── Recorded data

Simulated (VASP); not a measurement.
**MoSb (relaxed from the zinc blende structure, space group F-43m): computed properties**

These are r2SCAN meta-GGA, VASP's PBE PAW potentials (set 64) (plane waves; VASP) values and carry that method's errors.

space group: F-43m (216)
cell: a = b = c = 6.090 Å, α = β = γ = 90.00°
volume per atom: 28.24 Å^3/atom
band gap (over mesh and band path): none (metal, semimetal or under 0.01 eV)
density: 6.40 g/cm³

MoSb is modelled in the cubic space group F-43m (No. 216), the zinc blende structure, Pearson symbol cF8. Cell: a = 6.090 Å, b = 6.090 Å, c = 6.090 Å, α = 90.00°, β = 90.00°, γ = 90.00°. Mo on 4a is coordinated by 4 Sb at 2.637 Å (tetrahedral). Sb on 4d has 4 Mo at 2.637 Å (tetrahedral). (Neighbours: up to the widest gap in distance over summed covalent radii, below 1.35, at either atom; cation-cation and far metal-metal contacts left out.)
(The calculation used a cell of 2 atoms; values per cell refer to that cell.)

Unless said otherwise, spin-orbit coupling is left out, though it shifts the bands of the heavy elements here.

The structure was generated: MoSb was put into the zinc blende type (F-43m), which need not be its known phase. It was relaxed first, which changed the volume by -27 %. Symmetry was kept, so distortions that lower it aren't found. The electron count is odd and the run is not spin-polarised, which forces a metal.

────

Assigned task:
From the records above, extract exactly and only the lines that begin at the line with "density: 6.40 g/cm³" and stop after the line with "Unless said otherwise, spin-orbit".

Task output:
density: 6.40 g/cm³

MoSb is modelled in the cubic space group F-43m (No. 216), the zinc blende structure, Pearson symbol cF8. Cell: a = 6.090 Å, b = 6.090 Å, c = 6.090 Å, α = 90.00°, β = 90.00°, γ = 90.00°. Mo on 4a is coordinated by 4 Sb at 2.637 Å (tetrahedral). Sb on 4d has 4 Mo at 2.637 Å (tetrahedral). (Neighbours: up to the widest gap in distance over summed covalent radii, below 1.35, at either atom; cation-cation and far metal-metal contacts left out.)
(The calculation used a cell of 2 atoms; values per cell refer to that cell.)

Unless said otherwise, spin-orbit coupling is left out, though it shifts the bands of the heavy elements here.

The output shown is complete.